*** EXCERPTED RECORDS Section Begins ***

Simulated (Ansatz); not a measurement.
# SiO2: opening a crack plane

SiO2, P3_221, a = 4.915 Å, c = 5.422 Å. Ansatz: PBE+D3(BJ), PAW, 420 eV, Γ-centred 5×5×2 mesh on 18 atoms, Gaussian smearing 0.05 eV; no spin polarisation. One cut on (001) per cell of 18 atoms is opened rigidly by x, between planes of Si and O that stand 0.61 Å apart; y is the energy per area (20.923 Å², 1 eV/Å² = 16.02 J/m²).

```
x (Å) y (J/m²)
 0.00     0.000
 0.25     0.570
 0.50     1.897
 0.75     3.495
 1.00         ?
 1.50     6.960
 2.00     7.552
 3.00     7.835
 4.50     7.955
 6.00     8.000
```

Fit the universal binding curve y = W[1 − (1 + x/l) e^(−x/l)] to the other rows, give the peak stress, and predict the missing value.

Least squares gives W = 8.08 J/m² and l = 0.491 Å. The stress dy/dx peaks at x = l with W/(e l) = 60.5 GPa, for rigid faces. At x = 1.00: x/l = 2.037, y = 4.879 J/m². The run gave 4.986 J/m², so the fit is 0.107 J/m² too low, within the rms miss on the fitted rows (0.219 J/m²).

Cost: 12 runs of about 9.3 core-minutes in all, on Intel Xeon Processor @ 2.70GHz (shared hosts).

*** EXCERPTED RECORDS Section Ends ***

■ TASK ITEM
Taking the entries above, write out exactly each line from the one holding "Fit the universal" to the one holding "Least squares gives", both included, and stop there.

■ SOLUTION
Fit the universal binding curve y = W[1 − (1 + x/l) e^(−x/l)] to the other rows, give the peak stress, and predict the missing value.

Least squares gives W = 8.08 J/m² and l = 0.491 Å. The stress dy/dx peaks at x = l with W/(e l) = 60.5 GPa, for rigid faces. At x = 1.00: x/l = 2.037, y = 4.879 J/m². The run gave 4.986 J/m², so the fit is 0.107 J/m² too low, within the rms miss on the fitted rows (0.219 J/m²).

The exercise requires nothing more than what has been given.